- - -

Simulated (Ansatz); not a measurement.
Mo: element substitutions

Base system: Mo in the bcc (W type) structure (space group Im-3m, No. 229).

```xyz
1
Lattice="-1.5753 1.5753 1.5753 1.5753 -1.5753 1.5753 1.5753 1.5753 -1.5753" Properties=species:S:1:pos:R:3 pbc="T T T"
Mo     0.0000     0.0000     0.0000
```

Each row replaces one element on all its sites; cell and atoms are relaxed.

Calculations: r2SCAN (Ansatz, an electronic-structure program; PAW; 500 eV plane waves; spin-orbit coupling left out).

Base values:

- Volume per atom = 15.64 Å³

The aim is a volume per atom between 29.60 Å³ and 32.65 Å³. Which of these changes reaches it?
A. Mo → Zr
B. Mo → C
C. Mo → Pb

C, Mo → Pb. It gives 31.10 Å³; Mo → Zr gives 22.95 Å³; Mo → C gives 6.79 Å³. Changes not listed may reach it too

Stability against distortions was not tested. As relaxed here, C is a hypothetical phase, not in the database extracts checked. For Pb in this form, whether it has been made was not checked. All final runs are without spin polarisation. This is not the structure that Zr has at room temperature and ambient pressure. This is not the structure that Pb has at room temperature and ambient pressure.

- - -

* [ACTION ITEM]
Only the lines from the start of the material through the line bearing "C, Mo → Pb." are needed, restated exactly, with both end lines included.

* [YOUR RESPONSE]
Simulated (Ansatz); not a measurement.
Mo: element substitutions

Base system: Mo in the bcc (W type) structure (space group Im-3m, No. 229).

```xyz
1
Lattice="-1.5753 1.5753 1.5753 1.5753 -1.5753 1.5753 1.5753 1.5753 -1.5753" Properties=species:S:1:pos:R:3 pbc="T T T"
Mo     0.0000     0.0000     0.0000
```

Each row replaces one element on all its sites; cell and atoms are relaxed.

Calculations: r2SCAN (Ansatz, an electronic-structure program; PAW; 500 eV plane waves; spin-orbit coupling left out).

Base values:

- Volume per atom = 15.64 Å³

The aim is a volume per atom between 29.60 Å³ and 32.65 Å³. Which of these changes reaches it?
A. Mo → Zr
B. Mo → C
C. Mo → Pb

C, Mo → Pb. It gives 31.10 Å³; Mo → Zr gives 22.95 Å³; Mo → C gives 6.79 Å³. Changes not listed may reach it too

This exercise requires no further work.